* * * * *
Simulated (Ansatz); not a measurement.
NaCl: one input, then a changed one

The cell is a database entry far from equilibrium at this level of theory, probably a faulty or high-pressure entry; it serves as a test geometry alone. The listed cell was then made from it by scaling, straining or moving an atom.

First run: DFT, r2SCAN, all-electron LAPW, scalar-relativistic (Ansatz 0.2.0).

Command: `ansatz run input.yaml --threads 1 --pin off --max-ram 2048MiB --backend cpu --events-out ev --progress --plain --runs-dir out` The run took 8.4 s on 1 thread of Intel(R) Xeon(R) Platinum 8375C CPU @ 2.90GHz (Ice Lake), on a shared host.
* * * * *

| WORK TASK |
The expected result is every record above, duplicated exactly.

| REPLY |
Simulated (Ansatz); not a measurement.
NaCl: one input, then a changed one

The cell is a database entry far from equilibrium at this level of theory, probably a faulty or high-pressure entry; it serves as a test geometry alone. The listed cell was then made from it by scaling, straining or moving an atom.

First run: DFT, r2SCAN, all-electron LAPW, scalar-relativistic (Ansatz 0.2.0).

Command: `ansatz run input.yaml --threads 1 --pin off --max-ram 2048MiB --backend cpu --events-out ev --progress --plain --runs-dir out` The run took 8.4 s on 1 thread of Intel(R) Xeon(R) Platinum 8375C CPU @ 2.90GHz (Ice Lake), on a shared host.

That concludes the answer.